* **Exercise**
Lines to return, exactly: from the line with "Bond lengths: Si1–Si2" to the line with "## (2) Energy" in the entries below, both included.

* **Raw data**
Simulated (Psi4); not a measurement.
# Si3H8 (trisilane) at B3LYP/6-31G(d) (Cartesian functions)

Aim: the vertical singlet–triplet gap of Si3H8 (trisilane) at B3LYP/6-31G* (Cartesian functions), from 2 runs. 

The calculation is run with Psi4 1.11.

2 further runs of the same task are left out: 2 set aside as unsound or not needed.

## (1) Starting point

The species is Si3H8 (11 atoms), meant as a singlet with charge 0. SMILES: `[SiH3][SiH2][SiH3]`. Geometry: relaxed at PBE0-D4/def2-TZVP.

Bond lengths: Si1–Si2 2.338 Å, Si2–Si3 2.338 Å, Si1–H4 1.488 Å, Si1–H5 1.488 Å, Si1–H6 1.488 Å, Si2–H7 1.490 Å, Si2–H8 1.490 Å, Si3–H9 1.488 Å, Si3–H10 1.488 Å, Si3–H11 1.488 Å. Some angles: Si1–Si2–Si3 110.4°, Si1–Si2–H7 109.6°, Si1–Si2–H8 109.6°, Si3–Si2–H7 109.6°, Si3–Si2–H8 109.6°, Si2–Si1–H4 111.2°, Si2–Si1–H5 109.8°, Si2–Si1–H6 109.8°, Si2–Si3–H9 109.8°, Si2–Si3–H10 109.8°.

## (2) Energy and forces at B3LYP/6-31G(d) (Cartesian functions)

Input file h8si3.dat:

* **Expected answer**
Bond lengths: Si1–Si2 2.338 Å, Si2–Si3 2.338 Å, Si1–H4 1.488 Å, Si1–H5 1.488 Å, Si1–H6 1.488 Å, Si2–H7 1.490 Å, Si2–H8 1.490 Å, Si3–H9 1.488 Å, Si3–H10 1.488 Å, Si3–H11 1.488 Å. Some angles: Si1–Si2–Si3 110.4°, Si1–Si2–H7 109.6°, Si1–Si2–H8 109.6°, Si3–Si2–H7 109.6°, Si3–Si2–H8 109.6°, Si2–Si1–H4 111.2°, Si2–Si1–H5 109.8°, Si2–Si1–H6 109.8°, Si2–Si3–H9 109.8°, Si2–Si3–H10 109.8°.

## (2) Energy and forces at B3LYP/6-31G(d) (Cartesian functions)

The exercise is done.